Provided data:
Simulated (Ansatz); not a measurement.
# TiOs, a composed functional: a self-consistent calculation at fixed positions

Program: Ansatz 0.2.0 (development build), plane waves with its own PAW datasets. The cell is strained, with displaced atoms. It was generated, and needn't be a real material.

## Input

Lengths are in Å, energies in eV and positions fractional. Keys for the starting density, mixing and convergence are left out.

Brief: Exactly as written, transcribe each line of the data.

Task response:
Simulated (Ansatz); not a measurement.
# TiOs, a composed functional: a self-consistent calculation at fixed positions

Program: Ansatz 0.2.0 (development build), plane waves with its own PAW datasets. The cell is strained, with displaced atoms. It was generated, and needn't be a real material.

## Input

Lengths are in Å, energies in eV and positions fractional. Keys for the starting density, mixing and convergence are left out.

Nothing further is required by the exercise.